== Information supplied ==

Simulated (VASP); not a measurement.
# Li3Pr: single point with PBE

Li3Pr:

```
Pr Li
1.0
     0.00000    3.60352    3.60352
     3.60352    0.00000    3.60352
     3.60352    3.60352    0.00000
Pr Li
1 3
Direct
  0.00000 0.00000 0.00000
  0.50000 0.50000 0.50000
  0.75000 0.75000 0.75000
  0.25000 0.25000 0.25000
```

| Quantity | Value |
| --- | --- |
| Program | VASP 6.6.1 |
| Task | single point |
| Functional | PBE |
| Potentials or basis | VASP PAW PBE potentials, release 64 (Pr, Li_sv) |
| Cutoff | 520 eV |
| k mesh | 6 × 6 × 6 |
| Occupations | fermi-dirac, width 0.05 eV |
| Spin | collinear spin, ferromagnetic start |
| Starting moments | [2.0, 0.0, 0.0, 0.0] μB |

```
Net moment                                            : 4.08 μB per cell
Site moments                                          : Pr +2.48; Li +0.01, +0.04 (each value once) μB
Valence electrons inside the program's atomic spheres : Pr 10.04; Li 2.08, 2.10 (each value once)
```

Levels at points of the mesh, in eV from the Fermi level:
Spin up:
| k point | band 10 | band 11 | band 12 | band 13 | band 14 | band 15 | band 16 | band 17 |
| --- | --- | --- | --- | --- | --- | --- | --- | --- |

===

Write the entries out once more, exactly, without dropping a line.

Simulated (VASP); not a measurement.
# Li3Pr: single point with PBE

Li3Pr:

```
Pr Li
1.0
     0.00000    3.60352    3.60352
     3.60352    0.00000    3.60352
     3.60352    3.60352    0.00000
Pr Li
1 3
Direct
  0.00000 0.00000 0.00000
  0.50000 0.50000 0.50000
  0.75000 0.75000 0.75000
  0.25000 0.25000 0.25000
```

| Quantity | Value |
| --- | --- |
| Program | VASP 6.6.1 |
| Task | single point |
| Functional | PBE |
| Potentials or basis | VASP PAW PBE potentials, release 64 (Pr, Li_sv) |
| Cutoff | 520 eV |
| k mesh | 6 × 6 × 6 |
| Occupations | fermi-dirac, width 0.05 eV |
| Spin | collinear spin, ferromagnetic start |
| Starting moments | [2.0, 0.0, 0.0, 0.0] μB |

```
Net moment                                            : 4.08 μB per cell
Site moments                                          : Pr +2.48; Li +0.01, +0.04 (each value once) μB
Valence electrons inside the program's atomic spheres : Pr 10.04; Li 2.08, 2.10 (each value once)
```

Levels at points of the mesh, in eV from the Fermi level:
Spin up:
| k point | band 10 | band 11 | band 12 | band 13 | band 14 | band 15 | band 16 | band 17 |
| --- | --- | --- | --- | --- | --- | --- | --- | --- |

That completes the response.